-------- Dataset content

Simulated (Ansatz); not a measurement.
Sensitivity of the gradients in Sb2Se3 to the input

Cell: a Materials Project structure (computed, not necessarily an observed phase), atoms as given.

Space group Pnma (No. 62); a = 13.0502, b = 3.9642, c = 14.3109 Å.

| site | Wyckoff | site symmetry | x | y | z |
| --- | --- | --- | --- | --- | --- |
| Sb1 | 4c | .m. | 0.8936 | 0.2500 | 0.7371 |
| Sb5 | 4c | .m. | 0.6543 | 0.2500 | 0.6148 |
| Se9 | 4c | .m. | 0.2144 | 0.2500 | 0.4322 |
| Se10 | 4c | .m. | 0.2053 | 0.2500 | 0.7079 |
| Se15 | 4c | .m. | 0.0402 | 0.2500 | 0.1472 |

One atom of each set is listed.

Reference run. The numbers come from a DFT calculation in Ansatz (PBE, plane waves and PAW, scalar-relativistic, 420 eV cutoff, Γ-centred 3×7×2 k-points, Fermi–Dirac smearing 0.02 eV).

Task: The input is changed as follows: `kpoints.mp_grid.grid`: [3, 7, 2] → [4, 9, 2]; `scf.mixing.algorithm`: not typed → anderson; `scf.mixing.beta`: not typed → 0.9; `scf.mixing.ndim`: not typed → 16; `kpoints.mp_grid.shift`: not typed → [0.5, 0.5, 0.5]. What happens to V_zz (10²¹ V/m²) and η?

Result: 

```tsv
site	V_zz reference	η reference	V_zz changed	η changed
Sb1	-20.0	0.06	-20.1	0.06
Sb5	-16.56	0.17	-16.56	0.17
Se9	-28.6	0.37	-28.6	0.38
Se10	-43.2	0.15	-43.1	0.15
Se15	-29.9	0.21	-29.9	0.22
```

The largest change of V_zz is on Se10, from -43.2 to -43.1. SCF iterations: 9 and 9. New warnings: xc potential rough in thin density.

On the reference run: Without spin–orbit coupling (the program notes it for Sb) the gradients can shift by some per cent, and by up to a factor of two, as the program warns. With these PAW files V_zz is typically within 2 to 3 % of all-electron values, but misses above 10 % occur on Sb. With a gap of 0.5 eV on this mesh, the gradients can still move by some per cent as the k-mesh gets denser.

----------------

Work task: Give back precisely the lines above that start at the line containing "Cell: a Materials" and end at the line containing "0.2500 | 0.6148 |", inclusive. No other lines belong in the output.

Written answer:
Cell: a Materials Project structure (computed, not necessarily an observed phase), atoms as given.

Space group Pnma (No. 62); a = 13.0502, b = 3.9642, c = 14.3109 Å.

| site | Wyckoff | site symmetry | x | y | z |
| --- | --- | --- | --- | --- | --- |
| Sb1 | 4c | .m. | 0.8936 | 0.2500 | 0.7371 |
| Sb5 | 4c | .m. | 0.6543 | 0.2500 | 0.6148 |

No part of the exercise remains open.